= Beginning of Section =
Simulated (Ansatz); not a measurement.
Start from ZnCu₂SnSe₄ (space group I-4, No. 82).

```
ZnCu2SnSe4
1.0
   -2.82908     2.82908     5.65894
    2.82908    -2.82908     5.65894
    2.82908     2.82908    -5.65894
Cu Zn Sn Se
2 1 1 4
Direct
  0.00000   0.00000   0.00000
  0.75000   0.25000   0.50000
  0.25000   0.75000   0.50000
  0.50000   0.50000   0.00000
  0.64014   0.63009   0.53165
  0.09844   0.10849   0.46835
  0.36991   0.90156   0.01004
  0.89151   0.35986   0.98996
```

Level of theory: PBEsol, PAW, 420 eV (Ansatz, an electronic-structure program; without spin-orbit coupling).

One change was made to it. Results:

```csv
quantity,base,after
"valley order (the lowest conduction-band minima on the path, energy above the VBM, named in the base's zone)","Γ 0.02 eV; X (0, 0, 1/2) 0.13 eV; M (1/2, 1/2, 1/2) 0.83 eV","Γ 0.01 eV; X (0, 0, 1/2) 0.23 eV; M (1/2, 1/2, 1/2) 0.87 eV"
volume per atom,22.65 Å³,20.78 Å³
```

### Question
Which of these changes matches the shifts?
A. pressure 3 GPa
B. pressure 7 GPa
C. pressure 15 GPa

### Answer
= End of Section =

### Work request
Look at the material above and copy, word for word, its lines from the first through the one containing "C. pressure 15 GPa".

### Reply
Simulated (Ansatz); not a measurement.
Start from ZnCu₂SnSe₄ (space group I-4, No. 82).

```
ZnCu2SnSe4
1.0
   -2.82908     2.82908     5.65894
    2.82908    -2.82908     5.65894
    2.82908     2.82908    -5.65894
Cu Zn Sn Se
2 1 1 4
Direct
  0.00000   0.00000   0.00000
  0.75000   0.25000   0.50000
  0.25000   0.75000   0.50000
  0.50000   0.50000   0.00000
  0.64014   0.63009   0.53165
  0.09844   0.10849   0.46835
  0.36991   0.90156   0.01004
  0.89151   0.35986   0.98996
```

Level of theory: PBEsol, PAW, 420 eV (Ansatz, an electronic-structure program; without spin-orbit coupling).

One change was made to it. Results:

```csv
quantity,base,after
"valley order (the lowest conduction-band minima on the path, energy above the VBM, named in the base's zone)","Γ 0.02 eV; X (0, 0, 1/2) 0.13 eV; M (1/2, 1/2, 1/2) 0.83 eV","Γ 0.01 eV; X (0, 0, 1/2) 0.23 eV; M (1/2, 1/2, 1/2) 0.87 eV"
volume per atom,22.65 Å³,20.78 Å³
```

### Question
Which of these changes matches the shifts?
A. pressure 3 GPa
B. pressure 7 GPa
C. pressure 15 GPa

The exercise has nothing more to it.